SUPPLIED ENTRIES ->
************

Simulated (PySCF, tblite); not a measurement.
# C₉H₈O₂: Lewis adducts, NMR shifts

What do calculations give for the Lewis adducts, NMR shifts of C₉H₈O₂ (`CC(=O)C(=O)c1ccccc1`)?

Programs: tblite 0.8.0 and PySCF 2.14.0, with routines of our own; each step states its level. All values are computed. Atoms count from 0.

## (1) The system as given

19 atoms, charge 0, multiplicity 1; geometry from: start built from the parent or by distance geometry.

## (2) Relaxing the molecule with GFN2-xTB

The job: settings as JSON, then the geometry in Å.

************

WORK ITEM -> Copy out every record exactly.

ANSWER BOX ->
Simulated (PySCF, tblite); not a measurement.
# C₉H₈O₂: Lewis adducts, NMR shifts

What do calculations give for the Lewis adducts, NMR shifts of C₉H₈O₂ (`CC(=O)C(=O)c1ccccc1`)?

Programs: tblite 0.8.0 and PySCF 2.14.0, with routines of our own; each step states its level. All values are computed. Atoms count from 0.

## (1) The system as given

19 atoms, charge 0, multiplicity 1; geometry from: start built from the parent or by distance geometry.

## (2) Relaxing the molecule with GFN2-xTB

The job: settings as JSON, then the geometry in Å.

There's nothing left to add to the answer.